# Action item
This task is to restate all of the entries exactly.

Start of Supplied records

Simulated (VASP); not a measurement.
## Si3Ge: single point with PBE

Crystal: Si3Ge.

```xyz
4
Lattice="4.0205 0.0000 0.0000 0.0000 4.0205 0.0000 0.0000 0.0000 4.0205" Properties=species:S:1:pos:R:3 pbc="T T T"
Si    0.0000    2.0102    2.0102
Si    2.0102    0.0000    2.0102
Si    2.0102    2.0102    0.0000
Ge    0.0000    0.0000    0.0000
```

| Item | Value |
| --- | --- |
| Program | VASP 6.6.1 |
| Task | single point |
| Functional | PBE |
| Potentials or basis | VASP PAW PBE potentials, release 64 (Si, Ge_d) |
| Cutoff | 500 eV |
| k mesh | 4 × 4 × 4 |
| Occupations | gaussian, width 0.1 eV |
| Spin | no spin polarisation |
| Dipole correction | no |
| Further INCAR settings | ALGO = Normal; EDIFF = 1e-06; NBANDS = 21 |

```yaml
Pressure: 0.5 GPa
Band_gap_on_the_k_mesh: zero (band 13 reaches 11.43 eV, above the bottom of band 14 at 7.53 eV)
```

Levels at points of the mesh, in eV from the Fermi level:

End of Supplied records

# Task answer
Simulated (VASP); not a measurement.
## Si3Ge: single point with PBE

Crystal: Si3Ge.

```xyz
4
Lattice="4.0205 0.0000 0.0000 0.0000 4.0205 0.0000 0.0000 0.0000 4.0205" Properties=species:S:1:pos:R:3 pbc="T T T"
Si    0.0000    2.0102    2.0102
Si    2.0102    0.0000    2.0102
Si    2.0102    2.0102    0.0000
Ge    0.0000    0.0000    0.0000
```

| Item | Value |
| --- | --- |
| Program | VASP 6.6.1 |
| Task | single point |
| Functional | PBE |
| Potentials or basis | VASP PAW PBE potentials, release 64 (Si, Ge_d) |
| Cutoff | 500 eV |
| k mesh | 4 × 4 × 4 |
| Occupations | gaussian, width 0.1 eV |
| Spin | no spin polarisation |
| Dipole correction | no |
| Further INCAR settings | ALGO = Normal; EDIFF = 1e-06; NBANDS = 21 |

```yaml
Pressure: 0.5 GPa
Band_gap_on_the_k_mesh: zero (band 13 reaches 11.43 eV, above the bottom of band 14 at 7.53 eV)
```

Levels at points of the mesh, in eV from the Fermi level:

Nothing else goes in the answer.